Activity | Only the lines from the one containing "Answer. C2=C3: Z; C5=C6: Z." through the one containing "Give a SMILES with the stereochemistry." should be printed, exactly as they appear below, with both ends included.

Supplied material |
______

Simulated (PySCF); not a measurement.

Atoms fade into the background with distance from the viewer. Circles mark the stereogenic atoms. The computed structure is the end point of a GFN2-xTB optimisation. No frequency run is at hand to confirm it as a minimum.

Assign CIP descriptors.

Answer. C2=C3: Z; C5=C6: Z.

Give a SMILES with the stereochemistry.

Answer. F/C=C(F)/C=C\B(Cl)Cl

______

Response |
Answer. C2=C3: Z; C5=C6: Z.

Give a SMILES with the stereochemistry.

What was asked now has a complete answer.